-- WORK ITEM --
Restate word for word the lines of the entries below, starting with the line that holds "off its site**" and ending with the line that holds "Fit y = c2 x²", and no others.

*** DATA EXCERPTS Section Begins ***
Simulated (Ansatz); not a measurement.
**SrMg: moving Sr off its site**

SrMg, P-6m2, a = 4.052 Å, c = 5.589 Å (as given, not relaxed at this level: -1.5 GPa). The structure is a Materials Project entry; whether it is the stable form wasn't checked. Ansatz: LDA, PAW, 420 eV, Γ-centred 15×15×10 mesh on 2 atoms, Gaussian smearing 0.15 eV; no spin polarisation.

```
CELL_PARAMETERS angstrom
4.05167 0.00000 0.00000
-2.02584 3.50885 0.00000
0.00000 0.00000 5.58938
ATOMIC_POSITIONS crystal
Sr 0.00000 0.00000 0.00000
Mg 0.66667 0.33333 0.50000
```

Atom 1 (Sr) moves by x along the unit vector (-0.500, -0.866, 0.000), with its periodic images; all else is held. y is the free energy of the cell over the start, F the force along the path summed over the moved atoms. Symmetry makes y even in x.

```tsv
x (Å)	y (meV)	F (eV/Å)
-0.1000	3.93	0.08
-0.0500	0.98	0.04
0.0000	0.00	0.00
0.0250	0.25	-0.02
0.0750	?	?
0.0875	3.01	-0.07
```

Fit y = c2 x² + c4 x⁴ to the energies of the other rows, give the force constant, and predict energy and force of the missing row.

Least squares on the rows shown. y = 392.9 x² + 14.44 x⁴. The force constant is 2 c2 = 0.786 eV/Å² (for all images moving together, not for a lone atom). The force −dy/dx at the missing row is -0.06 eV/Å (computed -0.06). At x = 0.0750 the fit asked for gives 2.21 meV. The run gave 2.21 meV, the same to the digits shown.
*** DATA EXCERPTS Section Ends ***

-- RESPONSE BOX --
**SrMg: moving Sr off its site**

SrMg, P-6m2, a = 4.052 Å, c = 5.589 Å (as given, not relaxed at this level: -1.5 GPa). The structure is a Materials Project entry; whether it is the stable form wasn't checked. Ansatz: LDA, PAW, 420 eV, Γ-centred 15×15×10 mesh on 2 atoms, Gaussian smearing 0.15 eV; no spin polarisation.

```
CELL_PARAMETERS angstrom
4.05167 0.00000 0.00000
-2.02584 3.50885 0.00000
0.00000 0.00000 5.58938
ATOMIC_POSITIONS crystal
Sr 0.00000 0.00000 0.00000
Mg 0.66667 0.33333 0.50000
```

Atom 1 (Sr) moves by x along the unit vector (-0.500, -0.866, 0.000), with its periodic images; all else is held. y is the free energy of the cell over the start, F the force along the path summed over the moved atoms. Symmetry makes y even in x.

```tsv
x (Å)	y (meV)	F (eV/Å)
-0.1000	3.93	0.08
-0.0500	0.98	0.04
0.0000	0.00	0.00
0.0250	0.25	-0.02
0.0750	?	?
0.0875	3.01	-0.07
```

Fit y = c2 x² + c4 x⁴ to the energies of the other rows, give the force constant, and predict energy and force of the missing row.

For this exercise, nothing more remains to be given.